## WORK TASK
In the material below, the required lines run from the one containing "Method: PBE (plane" through the one containing "3 W | … | 2.04 |". Copy those lines exactly, ends included, and nothing else.

## DATASET EXTRACT
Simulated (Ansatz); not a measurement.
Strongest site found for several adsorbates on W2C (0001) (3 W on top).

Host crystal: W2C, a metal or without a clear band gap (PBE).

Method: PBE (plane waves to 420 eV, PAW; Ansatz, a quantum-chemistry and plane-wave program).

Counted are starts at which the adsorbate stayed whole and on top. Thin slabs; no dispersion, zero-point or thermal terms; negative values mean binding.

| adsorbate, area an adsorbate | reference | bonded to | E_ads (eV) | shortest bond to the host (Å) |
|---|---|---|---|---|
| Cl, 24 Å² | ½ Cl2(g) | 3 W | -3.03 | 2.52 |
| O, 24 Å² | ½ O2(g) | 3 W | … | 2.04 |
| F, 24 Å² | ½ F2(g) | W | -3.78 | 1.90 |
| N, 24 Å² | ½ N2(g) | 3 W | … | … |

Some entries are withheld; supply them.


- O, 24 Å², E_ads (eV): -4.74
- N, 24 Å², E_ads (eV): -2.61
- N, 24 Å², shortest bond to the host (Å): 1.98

## WRITTEN SOLUTION
Method: PBE (plane waves to 420 eV, PAW; Ansatz, a quantum-chemistry and plane-wave program).

Counted are starts at which the adsorbate stayed whole and on top. Thin slabs; no dispersion, zero-point or thermal terms; negative values mean binding.

| adsorbate, area an adsorbate | reference | bonded to | E_ads (eV) | shortest bond to the host (Å) |
|---|---|---|---|---|
| Cl, 24 Å² | ½ Cl2(g) | 3 W | -3.03 | 2.52 |
| O, 24 Å² | ½ O2(g) | 3 W | … | 2.04 |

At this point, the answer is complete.